——

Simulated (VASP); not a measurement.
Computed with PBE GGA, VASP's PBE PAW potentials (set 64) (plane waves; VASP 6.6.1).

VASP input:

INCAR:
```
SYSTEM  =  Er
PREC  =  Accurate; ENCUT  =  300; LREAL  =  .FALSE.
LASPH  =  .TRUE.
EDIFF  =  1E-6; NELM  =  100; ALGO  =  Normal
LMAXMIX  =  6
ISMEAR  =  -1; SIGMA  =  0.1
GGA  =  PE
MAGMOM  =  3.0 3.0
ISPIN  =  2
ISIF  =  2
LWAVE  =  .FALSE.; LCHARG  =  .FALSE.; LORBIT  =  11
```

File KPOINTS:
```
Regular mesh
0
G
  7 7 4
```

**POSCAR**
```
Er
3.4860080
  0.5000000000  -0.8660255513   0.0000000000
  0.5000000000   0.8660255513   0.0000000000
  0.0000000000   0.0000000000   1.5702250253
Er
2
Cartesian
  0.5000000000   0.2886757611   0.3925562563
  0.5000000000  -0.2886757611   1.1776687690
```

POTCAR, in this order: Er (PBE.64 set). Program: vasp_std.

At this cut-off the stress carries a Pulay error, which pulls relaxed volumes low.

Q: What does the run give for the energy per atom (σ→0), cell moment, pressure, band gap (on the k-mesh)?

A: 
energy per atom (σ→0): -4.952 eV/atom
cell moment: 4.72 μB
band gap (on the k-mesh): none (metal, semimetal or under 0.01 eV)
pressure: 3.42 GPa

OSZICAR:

——

## [REQUIRED ACTION]
Restate word for word only the lines running from the beginning of the data to the line holding "POTCAR, in this", both included.

## [EXERCISE RESULT]
Simulated (VASP); not a measurement.
Computed with PBE GGA, VASP's PBE PAW potentials (set 64) (plane waves; VASP 6.6.1).

VASP input:

INCAR:
```
SYSTEM  =  Er
PREC  =  Accurate; ENCUT  =  300; LREAL  =  .FALSE.
LASPH  =  .TRUE.
EDIFF  =  1E-6; NELM  =  100; ALGO  =  Normal
LMAXMIX  =  6
ISMEAR  =  -1; SIGMA  =  0.1
GGA  =  PE
MAGMOM  =  3.0 3.0
ISPIN  =  2
ISIF  =  2
LWAVE  =  .FALSE.; LCHARG  =  .FALSE.; LORBIT  =  11
```

File KPOINTS:
```
Regular mesh
0
G
  7 7 4
```

**POSCAR**
```
Er
3.4860080
  0.5000000000  -0.8660255513   0.0000000000
  0.5000000000   0.8660255513   0.0000000000
  0.0000000000   0.0000000000   1.5702250253
Er
2
Cartesian
  0.5000000000   0.2886757611   0.3925562563
  0.5000000000  -0.2886757611   1.1776687690
```

POTCAR, in this order: Er (PBE.64 set). Program: vasp_std.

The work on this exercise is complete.